| WORK REQUEST |
As the answer, set down the lines below from the one containing "The name describes" through the one containing "Transition levels above", exactly and inclusively, and no others.

=== Begin Enclosure ===

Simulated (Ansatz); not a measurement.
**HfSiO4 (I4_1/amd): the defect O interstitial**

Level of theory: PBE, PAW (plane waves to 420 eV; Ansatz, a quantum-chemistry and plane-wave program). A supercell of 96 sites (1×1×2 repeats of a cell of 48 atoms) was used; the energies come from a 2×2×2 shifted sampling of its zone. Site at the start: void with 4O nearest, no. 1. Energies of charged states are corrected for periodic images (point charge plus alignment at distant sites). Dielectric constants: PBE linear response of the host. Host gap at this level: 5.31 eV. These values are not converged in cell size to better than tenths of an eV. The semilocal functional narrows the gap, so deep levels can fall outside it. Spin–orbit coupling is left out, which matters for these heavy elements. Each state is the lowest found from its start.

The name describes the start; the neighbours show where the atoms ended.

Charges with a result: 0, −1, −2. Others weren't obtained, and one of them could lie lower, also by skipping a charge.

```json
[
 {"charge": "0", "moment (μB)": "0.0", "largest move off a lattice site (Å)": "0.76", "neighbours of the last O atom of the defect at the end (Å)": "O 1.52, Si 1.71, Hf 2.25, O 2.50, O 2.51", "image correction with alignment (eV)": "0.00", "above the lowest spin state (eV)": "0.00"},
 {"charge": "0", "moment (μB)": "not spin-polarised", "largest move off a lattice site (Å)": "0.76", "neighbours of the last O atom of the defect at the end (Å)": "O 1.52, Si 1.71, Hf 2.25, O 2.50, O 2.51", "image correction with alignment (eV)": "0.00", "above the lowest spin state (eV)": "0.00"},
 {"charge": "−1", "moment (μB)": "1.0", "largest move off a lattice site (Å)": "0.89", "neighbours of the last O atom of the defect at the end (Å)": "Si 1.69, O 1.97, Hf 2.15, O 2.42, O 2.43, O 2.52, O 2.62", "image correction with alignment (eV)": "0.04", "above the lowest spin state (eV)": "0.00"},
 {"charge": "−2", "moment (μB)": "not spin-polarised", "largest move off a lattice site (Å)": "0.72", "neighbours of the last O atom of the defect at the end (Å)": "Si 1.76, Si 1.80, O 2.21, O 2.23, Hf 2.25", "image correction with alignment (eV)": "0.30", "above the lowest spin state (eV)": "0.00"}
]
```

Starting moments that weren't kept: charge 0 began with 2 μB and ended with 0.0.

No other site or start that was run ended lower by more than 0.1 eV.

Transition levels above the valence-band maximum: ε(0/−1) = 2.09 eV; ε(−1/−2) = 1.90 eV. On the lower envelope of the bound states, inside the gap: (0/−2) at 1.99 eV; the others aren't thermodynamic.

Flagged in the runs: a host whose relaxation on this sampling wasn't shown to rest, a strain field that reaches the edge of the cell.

=== End Enclosure ===

| YOUR RESPONSE |
The name describes the start; the neighbours show where the atoms ended.

Charges with a result: 0, −1, −2. Others weren't obtained, and one of them could lie lower, also by skipping a charge.

```json
[
 {"charge": "0", "moment (μB)": "0.0", "largest move off a lattice site (Å)": "0.76", "neighbours of the last O atom of the defect at the end (Å)": "O 1.52, Si 1.71, Hf 2.25, O 2.50, O 2.51", "image correction with alignment (eV)": "0.00", "above the lowest spin state (eV)": "0.00"},
 {"charge": "0", "moment (μB)": "not spin-polarised", "largest move off a lattice site (Å)": "0.76", "neighbours of the last O atom of the defect at the end (Å)": "O 1.52, Si 1.71, Hf 2.25, O 2.50, O 2.51", "image correction with alignment (eV)": "0.00", "above the lowest spin state (eV)": "0.00"},
 {"charge": "−1", "moment (μB)": "1.0", "largest move off a lattice site (Å)": "0.89", "neighbours of the last O atom of the defect at the end (Å)": "Si 1.69, O 1.97, Hf 2.15, O 2.42, O 2.43, O 2.52, O 2.62", "image correction with alignment (eV)": "0.04", "above the lowest spin state (eV)": "0.00"},
 {"charge": "−2", "moment (μB)": "not spin-polarised", "largest move off a lattice site (Å)": "0.72", "neighbours of the last O atom of the defect at the end (Å)": "Si 1.76, Si 1.80, O 2.21, O 2.23, Hf 2.25", "image correction with alignment (eV)": "0.30", "above the lowest spin state (eV)": "0.00"}
]
```

Starting moments that weren't kept: charge 0 began with 2 μB and ended with 0.0.

No other site or start that was run ended lower by more than 0.1 eV.

Transition levels above the valence-band maximum: ε(0/−1) = 2.09 eV; ε(−1/−2) = 1.90 eV. On the lower envelope of the bound states, inside the gap: (0/−2) at 1.99 eV; the others aren't thermodynamic.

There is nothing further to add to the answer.